=== Task item ===
Keeping every word in place, write out the entries that come next.

=== Supplied entries ===
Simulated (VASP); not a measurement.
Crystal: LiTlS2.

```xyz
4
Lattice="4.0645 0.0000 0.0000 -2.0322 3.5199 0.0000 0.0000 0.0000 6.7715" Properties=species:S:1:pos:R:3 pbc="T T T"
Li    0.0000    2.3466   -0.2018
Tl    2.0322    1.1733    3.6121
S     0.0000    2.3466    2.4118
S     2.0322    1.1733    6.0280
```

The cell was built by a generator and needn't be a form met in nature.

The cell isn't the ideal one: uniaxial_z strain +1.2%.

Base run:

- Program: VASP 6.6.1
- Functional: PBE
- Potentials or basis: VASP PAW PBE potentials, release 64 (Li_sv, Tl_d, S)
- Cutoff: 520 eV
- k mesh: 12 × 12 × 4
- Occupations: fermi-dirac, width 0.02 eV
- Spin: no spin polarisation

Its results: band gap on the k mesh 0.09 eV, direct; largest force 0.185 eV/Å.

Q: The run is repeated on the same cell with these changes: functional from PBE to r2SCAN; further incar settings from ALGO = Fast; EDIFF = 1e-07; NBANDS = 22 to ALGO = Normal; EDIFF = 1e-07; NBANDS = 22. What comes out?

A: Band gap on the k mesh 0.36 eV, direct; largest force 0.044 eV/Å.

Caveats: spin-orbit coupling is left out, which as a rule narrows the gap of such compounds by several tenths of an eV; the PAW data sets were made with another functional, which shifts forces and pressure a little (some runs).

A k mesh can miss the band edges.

=== Response box ===
Simulated (VASP); not a measurement.
Crystal: LiTlS2.

```xyz
4
Lattice="4.0645 0.0000 0.0000 -2.0322 3.5199 0.0000 0.0000 0.0000 6.7715" Properties=species:S:1:pos:R:3 pbc="T T T"
Li    0.0000    2.3466   -0.2018
Tl    2.0322    1.1733    3.6121
S     0.0000    2.3466    2.4118
S     2.0322    1.1733    6.0280
```

The cell was built by a generator and needn't be a form met in nature.

The cell isn't the ideal one: uniaxial_z strain +1.2%.

Base run:

- Program: VASP 6.6.1
- Functional: PBE
- Potentials or basis: VASP PAW PBE potentials, release 64 (Li_sv, Tl_d, S)
- Cutoff: 520 eV
- k mesh: 12 × 12 × 4
- Occupations: fermi-dirac, width 0.02 eV
- Spin: no spin polarisation

Its results: band gap on the k mesh 0.09 eV, direct; largest force 0.185 eV/Å.

Q: The run is repeated on the same cell with these changes: functional from PBE to r2SCAN; further incar settings from ALGO = Fast; EDIFF = 1e-07; NBANDS = 22 to ALGO = Normal; EDIFF = 1e-07; NBANDS = 22. What comes out?

A: Band gap on the k mesh 0.36 eV, direct; largest force 0.044 eV/Å.

Caveats: spin-orbit coupling is left out, which as a rule narrows the gap of such compounds by several tenths of an eV; the PAW data sets were made with another functional, which shifts forces and pressure a little (some runs).

A k mesh can miss the band edges.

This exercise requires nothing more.